WORK ITEM: In exact form, set down only those lines of the material that run from its first line to the line with "Question: Where does the relaxation end?", inclusive.

***** DATA EXTRACTS

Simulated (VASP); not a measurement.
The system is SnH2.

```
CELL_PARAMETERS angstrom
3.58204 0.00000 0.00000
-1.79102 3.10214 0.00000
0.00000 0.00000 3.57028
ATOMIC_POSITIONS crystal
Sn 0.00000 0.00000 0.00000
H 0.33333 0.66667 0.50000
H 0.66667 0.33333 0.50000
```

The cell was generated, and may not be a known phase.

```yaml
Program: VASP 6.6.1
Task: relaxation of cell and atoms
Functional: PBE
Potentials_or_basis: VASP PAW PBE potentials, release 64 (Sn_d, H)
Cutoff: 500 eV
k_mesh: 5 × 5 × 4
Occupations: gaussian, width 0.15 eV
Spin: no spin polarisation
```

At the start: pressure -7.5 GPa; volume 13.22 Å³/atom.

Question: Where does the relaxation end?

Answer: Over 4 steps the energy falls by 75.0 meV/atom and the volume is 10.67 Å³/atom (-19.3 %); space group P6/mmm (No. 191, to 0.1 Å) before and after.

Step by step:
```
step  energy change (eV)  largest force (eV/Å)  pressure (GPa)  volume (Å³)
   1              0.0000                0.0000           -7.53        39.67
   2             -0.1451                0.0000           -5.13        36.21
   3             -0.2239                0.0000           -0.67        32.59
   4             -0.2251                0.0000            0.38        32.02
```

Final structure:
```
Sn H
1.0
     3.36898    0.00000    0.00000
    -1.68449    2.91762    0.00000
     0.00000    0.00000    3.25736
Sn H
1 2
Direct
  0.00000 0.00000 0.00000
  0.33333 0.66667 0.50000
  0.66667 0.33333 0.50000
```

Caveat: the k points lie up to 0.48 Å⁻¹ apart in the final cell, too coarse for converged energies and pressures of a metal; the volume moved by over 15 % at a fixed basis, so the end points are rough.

**********

EXERCISE SOLUTION:
Simulated (VASP); not a measurement.
The system is SnH2.

```
CELL_PARAMETERS angstrom
3.58204 0.00000 0.00000
-1.79102 3.10214 0.00000
0.00000 0.00000 3.57028
ATOMIC_POSITIONS crystal
Sn 0.00000 0.00000 0.00000
H 0.33333 0.66667 0.50000
H 0.66667 0.33333 0.50000
```

The cell was generated, and may not be a known phase.

```yaml
Program: VASP 6.6.1
Task: relaxation of cell and atoms
Functional: PBE
Potentials_or_basis: VASP PAW PBE potentials, release 64 (Sn_d, H)
Cutoff: 500 eV
k_mesh: 5 × 5 × 4
Occupations: gaussian, width 0.15 eV
Spin: no spin polarisation
```

At the start: pressure -7.5 GPa; volume 13.22 Å³/atom.

Question: Where does the relaxation end?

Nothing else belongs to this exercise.